+-------+
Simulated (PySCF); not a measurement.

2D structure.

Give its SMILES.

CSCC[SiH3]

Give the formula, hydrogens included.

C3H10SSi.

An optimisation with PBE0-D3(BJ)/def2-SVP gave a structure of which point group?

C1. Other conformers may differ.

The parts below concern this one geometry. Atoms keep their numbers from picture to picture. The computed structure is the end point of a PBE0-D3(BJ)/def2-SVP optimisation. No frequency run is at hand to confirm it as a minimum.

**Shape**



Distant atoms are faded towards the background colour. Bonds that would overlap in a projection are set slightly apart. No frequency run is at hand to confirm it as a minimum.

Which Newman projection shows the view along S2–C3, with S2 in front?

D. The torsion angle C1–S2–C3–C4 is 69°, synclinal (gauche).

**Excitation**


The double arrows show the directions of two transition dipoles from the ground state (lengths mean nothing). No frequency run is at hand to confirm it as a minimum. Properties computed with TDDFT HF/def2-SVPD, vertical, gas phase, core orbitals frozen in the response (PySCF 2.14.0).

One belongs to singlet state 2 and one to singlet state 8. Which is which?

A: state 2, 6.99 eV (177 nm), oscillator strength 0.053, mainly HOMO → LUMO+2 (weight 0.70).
+-------+

WORK ITEM:
I'd like an exact copy of the lines above, from the very first one through the line that contains "One belongs to", with nothing else added.

EXPECTED ANSWER:
Simulated (PySCF); not a measurement.

2D structure.

Give its SMILES.

CSCC[SiH3]

Give the formula, hydrogens included.

C3H10SSi.

An optimisation with PBE0-D3(BJ)/def2-SVP gave a structure of which point group?

C1. Other conformers may differ.

The parts below concern this one geometry. Atoms keep their numbers from picture to picture. The computed structure is the end point of a PBE0-D3(BJ)/def2-SVP optimisation. No frequency run is at hand to confirm it as a minimum.

**Shape**



Distant atoms are faded towards the background colour. Bonds that would overlap in a projection are set slightly apart. No frequency run is at hand to confirm it as a minimum.

Which Newman projection shows the view along S2–C3, with S2 in front?

D. The torsion angle C1–S2–C3–C4 is 69°, synclinal (gauche).

**Excitation**


The double arrows show the directions of two transition dipoles from the ground state (lengths mean nothing). No frequency run is at hand to confirm it as a minimum. Properties computed with TDDFT HF/def2-SVPD, vertical, gas phase, core orbitals frozen in the response (PySCF 2.14.0).

One belongs to singlet state 2 and one to singlet state 8. Which is which?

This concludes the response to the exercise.